* _TASK ITEM_: Repeat the entries that appear below, exactly as they are given.

* _THE DATA_:
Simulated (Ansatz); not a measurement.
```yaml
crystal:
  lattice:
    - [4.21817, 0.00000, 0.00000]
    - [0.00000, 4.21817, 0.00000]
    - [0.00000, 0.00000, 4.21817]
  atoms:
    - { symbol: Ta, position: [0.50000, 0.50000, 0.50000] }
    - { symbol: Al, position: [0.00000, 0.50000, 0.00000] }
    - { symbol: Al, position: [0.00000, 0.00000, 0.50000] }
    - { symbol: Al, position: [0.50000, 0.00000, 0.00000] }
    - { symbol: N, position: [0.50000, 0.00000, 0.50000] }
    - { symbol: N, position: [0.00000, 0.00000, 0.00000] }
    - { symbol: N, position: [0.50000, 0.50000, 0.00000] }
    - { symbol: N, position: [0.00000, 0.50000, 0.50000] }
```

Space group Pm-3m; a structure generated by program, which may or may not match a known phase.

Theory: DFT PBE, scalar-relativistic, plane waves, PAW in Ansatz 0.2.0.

* _ANSWER SECTION_:
Simulated (Ansatz); not a measurement.
```yaml
crystal:
  lattice:
    - [4.21817, 0.00000, 0.00000]
    - [0.00000, 4.21817, 0.00000]
    - [0.00000, 0.00000, 4.21817]
  atoms:
    - { symbol: Ta, position: [0.50000, 0.50000, 0.50000] }
    - { symbol: Al, position: [0.00000, 0.50000, 0.00000] }
    - { symbol: Al, position: [0.00000, 0.00000, 0.50000] }
    - { symbol: Al, position: [0.50000, 0.00000, 0.00000] }
    - { symbol: N, position: [0.50000, 0.00000, 0.50000] }
    - { symbol: N, position: [0.00000, 0.00000, 0.00000] }
    - { symbol: N, position: [0.50000, 0.50000, 0.00000] }
    - { symbol: N, position: [0.00000, 0.50000, 0.50000] }
```

Space group Pm-3m; a structure generated by program, which may or may not match a known phase.

Theory: DFT PBE, scalar-relativistic, plane waves, PAW in Ansatz 0.2.0.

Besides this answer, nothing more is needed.